__Required action__: Please output the section of the listing below that opens with the line containing "- PBEsol+SOC, conduction minimum: Γ" and closes with the line containing "The run could", exactly and with nothing else.

[Opening Records provided section]
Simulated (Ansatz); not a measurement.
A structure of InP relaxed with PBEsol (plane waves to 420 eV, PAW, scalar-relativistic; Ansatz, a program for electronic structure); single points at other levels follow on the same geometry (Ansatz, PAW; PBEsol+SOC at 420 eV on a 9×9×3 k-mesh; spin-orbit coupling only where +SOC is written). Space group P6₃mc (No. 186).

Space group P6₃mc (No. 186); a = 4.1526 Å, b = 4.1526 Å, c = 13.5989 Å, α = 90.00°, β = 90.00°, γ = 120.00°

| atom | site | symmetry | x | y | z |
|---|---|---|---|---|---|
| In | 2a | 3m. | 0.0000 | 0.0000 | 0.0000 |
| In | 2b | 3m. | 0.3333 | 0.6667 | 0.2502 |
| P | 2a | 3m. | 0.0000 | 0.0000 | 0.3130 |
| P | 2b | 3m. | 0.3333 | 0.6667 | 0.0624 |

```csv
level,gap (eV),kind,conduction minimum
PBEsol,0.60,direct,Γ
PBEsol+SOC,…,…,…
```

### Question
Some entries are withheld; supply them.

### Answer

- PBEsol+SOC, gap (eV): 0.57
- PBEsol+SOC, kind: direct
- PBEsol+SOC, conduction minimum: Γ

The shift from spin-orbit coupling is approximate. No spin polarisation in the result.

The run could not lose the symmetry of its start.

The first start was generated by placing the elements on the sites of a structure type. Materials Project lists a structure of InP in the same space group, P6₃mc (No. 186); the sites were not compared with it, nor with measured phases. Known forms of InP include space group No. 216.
[Closing Records provided section]

__Solution__:
- PBEsol+SOC, conduction minimum: Γ

The shift from spin-orbit coupling is approximate. No spin polarisation in the result.

The run could not lose the symmetry of its start.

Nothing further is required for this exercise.